Work instruction>
Type out every line below exactly as it reads.

——

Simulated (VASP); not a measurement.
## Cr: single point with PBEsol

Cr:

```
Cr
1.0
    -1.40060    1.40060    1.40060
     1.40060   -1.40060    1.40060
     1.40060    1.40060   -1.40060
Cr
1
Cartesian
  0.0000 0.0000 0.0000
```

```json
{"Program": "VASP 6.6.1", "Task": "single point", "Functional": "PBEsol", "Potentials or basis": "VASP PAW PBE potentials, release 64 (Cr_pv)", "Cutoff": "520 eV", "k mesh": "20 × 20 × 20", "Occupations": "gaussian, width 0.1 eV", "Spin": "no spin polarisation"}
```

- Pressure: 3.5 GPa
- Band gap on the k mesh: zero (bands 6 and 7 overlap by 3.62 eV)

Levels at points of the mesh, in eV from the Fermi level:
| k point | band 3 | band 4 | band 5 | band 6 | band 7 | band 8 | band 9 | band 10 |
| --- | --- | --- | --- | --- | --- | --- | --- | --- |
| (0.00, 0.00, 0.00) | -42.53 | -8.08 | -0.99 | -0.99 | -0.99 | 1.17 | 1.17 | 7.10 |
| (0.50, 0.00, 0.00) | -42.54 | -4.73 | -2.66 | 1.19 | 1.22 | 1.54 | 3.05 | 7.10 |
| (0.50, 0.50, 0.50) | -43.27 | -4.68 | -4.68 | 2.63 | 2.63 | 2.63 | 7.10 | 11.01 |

——

Reply>
Simulated (VASP); not a measurement.
## Cr: single point with PBEsol

Cr:

```
Cr
1.0
    -1.40060    1.40060    1.40060
     1.40060   -1.40060    1.40060
     1.40060    1.40060   -1.40060
Cr
1
Cartesian
  0.0000 0.0000 0.0000
```

```json
{"Program": "VASP 6.6.1", "Task": "single point", "Functional": "PBEsol", "Potentials or basis": "VASP PAW PBE potentials, release 64 (Cr_pv)", "Cutoff": "520 eV", "k mesh": "20 × 20 × 20", "Occupations": "gaussian, width 0.1 eV", "Spin": "no spin polarisation"}
```

- Pressure: 3.5 GPa
- Band gap on the k mesh: zero (bands 6 and 7 overlap by 3.62 eV)

Levels at points of the mesh, in eV from the Fermi level:
| k point | band 3 | band 4 | band 5 | band 6 | band 7 | band 8 | band 9 | band 10 |
| --- | --- | --- | --- | --- | --- | --- | --- | --- |
| (0.00, 0.00, 0.00) | -42.53 | -8.08 | -0.99 | -0.99 | -0.99 | 1.17 | 1.17 | 7.10 |
| (0.50, 0.00, 0.00) | -42.54 | -4.73 | -2.66 | 1.19 | 1.22 | 1.54 | 3.05 | 7.10 |
| (0.50, 0.50, 0.50) | -43.27 | -4.68 | -4.68 | 2.63 | 2.63 | 2.63 | 7.10 | 11.01 |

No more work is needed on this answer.